Supplied entries:
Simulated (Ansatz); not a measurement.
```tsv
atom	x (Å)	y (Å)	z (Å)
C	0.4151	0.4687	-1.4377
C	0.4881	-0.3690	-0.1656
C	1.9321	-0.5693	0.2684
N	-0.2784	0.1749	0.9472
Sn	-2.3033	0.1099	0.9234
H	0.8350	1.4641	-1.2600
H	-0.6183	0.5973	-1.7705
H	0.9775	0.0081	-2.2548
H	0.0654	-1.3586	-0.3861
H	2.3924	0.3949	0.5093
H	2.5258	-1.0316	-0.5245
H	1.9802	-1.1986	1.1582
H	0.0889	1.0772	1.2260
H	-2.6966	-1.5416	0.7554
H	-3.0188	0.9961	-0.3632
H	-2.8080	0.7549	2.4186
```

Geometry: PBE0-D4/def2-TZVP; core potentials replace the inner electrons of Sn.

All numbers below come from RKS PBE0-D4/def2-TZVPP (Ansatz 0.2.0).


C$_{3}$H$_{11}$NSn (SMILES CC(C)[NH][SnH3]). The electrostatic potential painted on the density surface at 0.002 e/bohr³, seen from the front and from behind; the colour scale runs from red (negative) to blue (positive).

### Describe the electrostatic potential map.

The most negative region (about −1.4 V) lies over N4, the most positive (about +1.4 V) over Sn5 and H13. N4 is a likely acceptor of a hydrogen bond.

Assignment:
Retype exactly the span of lines from the one with "to blue (positive)." through the one with "### Describe the electrostatic potential map."; include both ends and omit the rest of the material.

Written answer:
C$_{3}$H$_{11}$NSn (SMILES CC(C)[NH][SnH3]). The electrostatic potential painted on the density surface at 0.002 e/bohr³, seen from the front and from behind; the colour scale runs from red (negative) to blue (positive).

### Describe the electrostatic potential map.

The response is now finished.